▶ [RECORDS SUPPLIED]

______

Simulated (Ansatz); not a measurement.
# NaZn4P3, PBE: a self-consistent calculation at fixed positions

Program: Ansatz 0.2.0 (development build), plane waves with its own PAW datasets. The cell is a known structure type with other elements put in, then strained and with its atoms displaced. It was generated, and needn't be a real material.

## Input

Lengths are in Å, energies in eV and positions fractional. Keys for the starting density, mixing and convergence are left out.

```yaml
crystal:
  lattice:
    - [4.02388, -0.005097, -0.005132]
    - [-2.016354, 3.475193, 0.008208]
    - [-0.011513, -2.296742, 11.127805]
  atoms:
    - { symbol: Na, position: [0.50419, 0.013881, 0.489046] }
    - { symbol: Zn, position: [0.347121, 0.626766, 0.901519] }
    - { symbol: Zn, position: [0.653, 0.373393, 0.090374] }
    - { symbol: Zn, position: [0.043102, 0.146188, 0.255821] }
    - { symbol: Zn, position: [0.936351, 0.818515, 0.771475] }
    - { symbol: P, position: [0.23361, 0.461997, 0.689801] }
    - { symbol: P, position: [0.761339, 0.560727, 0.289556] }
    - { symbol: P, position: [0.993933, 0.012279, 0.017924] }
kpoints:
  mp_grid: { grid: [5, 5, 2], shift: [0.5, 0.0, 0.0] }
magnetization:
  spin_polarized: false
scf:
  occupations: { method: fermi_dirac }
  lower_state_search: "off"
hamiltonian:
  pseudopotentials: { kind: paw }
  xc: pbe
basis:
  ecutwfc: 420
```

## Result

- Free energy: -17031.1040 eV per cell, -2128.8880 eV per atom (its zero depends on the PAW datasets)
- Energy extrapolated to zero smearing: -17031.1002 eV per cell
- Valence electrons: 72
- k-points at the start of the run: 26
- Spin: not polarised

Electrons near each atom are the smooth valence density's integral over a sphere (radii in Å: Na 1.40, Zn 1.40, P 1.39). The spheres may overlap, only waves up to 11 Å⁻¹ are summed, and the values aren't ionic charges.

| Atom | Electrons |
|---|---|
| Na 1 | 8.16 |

______

▶ [WORK TASK]
Only one stretch of the data above is needed. Restate it word for word, from the line containing "Lengths are in" through the line containing "- Spin: not polarised", both ends included.

▶ [ANSWER SPACE]
Lengths are in Å, energies in eV and positions fractional. Keys for the starting density, mixing and convergence are left out.

```yaml
crystal:
  lattice:
    - [4.02388, -0.005097, -0.005132]
    - [-2.016354, 3.475193, 0.008208]
    - [-0.011513, -2.296742, 11.127805]
  atoms:
    - { symbol: Na, position: [0.50419, 0.013881, 0.489046] }
    - { symbol: Zn, position: [0.347121, 0.626766, 0.901519] }
    - { symbol: Zn, position: [0.653, 0.373393, 0.090374] }
    - { symbol: Zn, position: [0.043102, 0.146188, 0.255821] }
    - { symbol: Zn, position: [0.936351, 0.818515, 0.771475] }
    - { symbol: P, position: [0.23361, 0.461997, 0.689801] }
    - { symbol: P, position: [0.761339, 0.560727, 0.289556] }
    - { symbol: P, position: [0.993933, 0.012279, 0.017924] }
kpoints:
  mp_grid: { grid: [5, 5, 2], shift: [0.5, 0.0, 0.0] }
magnetization:
  spin_polarized: false
scf:
  occupations: { method: fermi_dirac }
  lower_state_search: "off"
hamiltonian:
  pseudopotentials: { kind: paw }
  xc: pbe
basis:
  ecutwfc: 420
```

## Result

- Free energy: -17031.1040 eV per cell, -2128.8880 eV per atom (its zero depends on the PAW datasets)
- Energy extrapolated to zero smearing: -17031.1002 eV per cell
- Valence electrons: 72
- k-points at the start of the run: 26
- Spin: not polarised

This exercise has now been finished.